▶ Work instruction
In the material below, find the line with "A convergence study" and the line with "Level of theory: LDA", then output those two lines and every line between them, exactly.

▶ Source data
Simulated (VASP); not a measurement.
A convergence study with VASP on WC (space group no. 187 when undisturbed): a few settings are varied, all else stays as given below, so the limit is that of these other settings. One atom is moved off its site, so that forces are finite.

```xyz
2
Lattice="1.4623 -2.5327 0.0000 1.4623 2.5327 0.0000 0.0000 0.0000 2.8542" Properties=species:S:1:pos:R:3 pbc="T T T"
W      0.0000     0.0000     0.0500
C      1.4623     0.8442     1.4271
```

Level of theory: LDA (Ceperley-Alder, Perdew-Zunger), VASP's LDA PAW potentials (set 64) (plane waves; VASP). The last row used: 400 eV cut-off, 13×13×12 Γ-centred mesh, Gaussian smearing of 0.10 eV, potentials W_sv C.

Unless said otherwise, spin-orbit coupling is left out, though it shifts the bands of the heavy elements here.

▶ Your solution
A convergence study with VASP on WC (space group no. 187 when undisturbed): a few settings are varied, all else stays as given below, so the limit is that of these other settings. One atom is moved off its site, so that forces are finite.

```xyz
2
Lattice="1.4623 -2.5327 0.0000 1.4623 2.5327 0.0000 0.0000 0.0000 2.8542" Properties=species:S:1:pos:R:3 pbc="T T T"
W      0.0000     0.0000     0.0500
C      1.4623     0.8442     1.4271
```

Level of theory: LDA (Ceperley-Alder, Perdew-Zunger), VASP's LDA PAW potentials (set 64) (plane waves; VASP). The last row used: 400 eV cut-off, 13×13×12 Γ-centred mesh, Gaussian smearing of 0.10 eV, potentials W_sv C.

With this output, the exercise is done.